*REQUIRED ACTION*
Please restate, word for word, the lines below that begin at the one with "# Ga2S2, 2 layers, AA'" and end at the one with "Bands along a path place the edges.". Leave out all other lines.

□ □ □ □ □ □ □

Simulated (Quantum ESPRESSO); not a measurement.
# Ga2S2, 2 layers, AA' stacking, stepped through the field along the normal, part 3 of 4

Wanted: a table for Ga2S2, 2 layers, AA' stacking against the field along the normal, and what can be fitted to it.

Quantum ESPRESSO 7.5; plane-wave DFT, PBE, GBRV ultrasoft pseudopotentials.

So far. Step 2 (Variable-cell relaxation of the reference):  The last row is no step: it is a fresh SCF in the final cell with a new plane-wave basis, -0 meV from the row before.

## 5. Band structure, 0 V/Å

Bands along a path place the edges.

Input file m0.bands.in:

□ □ □ □ □ □ □

*WRITTEN REPLY*
# Ga2S2, 2 layers, AA' stacking, stepped through the field along the normal, part 3 of 4

Wanted: a table for Ga2S2, 2 layers, AA' stacking against the field along the normal, and what can be fitted to it.

Quantum ESPRESSO 7.5; plane-wave DFT, PBE, GBRV ultrasoft pseudopotentials.

So far. Step 2 (Variable-cell relaxation of the reference):  The last row is no step: it is a fresh SCF in the final cell with a new plane-wave basis, -0 meV from the row before.

## 5. Band structure, 0 V/Å

Bands along a path place the edges.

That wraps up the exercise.